**Requirement**
Please output exactly the part of the records below that opens with the line containing "does to C**" and closes with the line containing "Modification: a neutral", both lines included, and nothing else.

========================

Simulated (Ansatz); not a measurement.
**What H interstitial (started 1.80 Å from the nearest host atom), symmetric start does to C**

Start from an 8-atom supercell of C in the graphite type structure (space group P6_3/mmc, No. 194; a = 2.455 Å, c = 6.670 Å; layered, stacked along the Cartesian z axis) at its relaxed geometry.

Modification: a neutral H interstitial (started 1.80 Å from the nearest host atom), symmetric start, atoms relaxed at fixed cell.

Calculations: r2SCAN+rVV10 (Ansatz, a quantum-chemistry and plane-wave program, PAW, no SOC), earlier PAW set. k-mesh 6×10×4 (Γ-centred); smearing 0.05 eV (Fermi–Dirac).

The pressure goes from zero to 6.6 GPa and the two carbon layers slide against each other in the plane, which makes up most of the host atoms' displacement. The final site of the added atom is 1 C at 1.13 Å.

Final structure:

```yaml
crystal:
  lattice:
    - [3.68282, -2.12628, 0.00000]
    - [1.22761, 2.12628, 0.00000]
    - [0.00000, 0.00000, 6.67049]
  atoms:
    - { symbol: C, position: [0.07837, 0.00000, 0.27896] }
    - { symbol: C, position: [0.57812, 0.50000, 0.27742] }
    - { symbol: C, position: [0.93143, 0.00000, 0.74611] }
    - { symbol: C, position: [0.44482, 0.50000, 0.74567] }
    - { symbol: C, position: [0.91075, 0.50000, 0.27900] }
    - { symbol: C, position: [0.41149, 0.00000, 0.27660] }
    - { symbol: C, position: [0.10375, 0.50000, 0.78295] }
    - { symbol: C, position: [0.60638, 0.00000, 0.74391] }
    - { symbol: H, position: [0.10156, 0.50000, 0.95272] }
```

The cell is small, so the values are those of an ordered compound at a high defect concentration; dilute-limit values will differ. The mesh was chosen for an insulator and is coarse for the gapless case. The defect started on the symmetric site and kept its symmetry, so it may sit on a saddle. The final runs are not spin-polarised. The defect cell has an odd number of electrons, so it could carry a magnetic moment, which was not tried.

========================

**Exercise solution**
**What H interstitial (started 1.80 Å from the nearest host atom), symmetric start does to C**

Start from an 8-atom supercell of C in the graphite type structure (space group P6_3/mmc, No. 194; a = 2.455 Å, c = 6.670 Å; layered, stacked along the Cartesian z axis) at its relaxed geometry.

Modification: a neutral H interstitial (started 1.80 Å from the nearest host atom), symmetric start, atoms relaxed at fixed cell.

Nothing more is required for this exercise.